* **Required action**: Give back the lines of the records exactly, starting at the first and ending at the one with "Program: Ansatz 0.2.0".

* **Entries shown**:
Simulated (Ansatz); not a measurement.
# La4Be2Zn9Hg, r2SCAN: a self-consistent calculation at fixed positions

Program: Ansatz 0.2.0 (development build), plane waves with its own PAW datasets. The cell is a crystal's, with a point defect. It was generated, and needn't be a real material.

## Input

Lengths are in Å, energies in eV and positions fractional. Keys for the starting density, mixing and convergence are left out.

* **Written response**:
Simulated (Ansatz); not a measurement.
# La4Be2Zn9Hg, r2SCAN: a self-consistent calculation at fixed positions

Program: Ansatz 0.2.0 (development build), plane waves with its own PAW datasets. The cell is a crystal's, with a point defect. It was generated, and needn't be a real material.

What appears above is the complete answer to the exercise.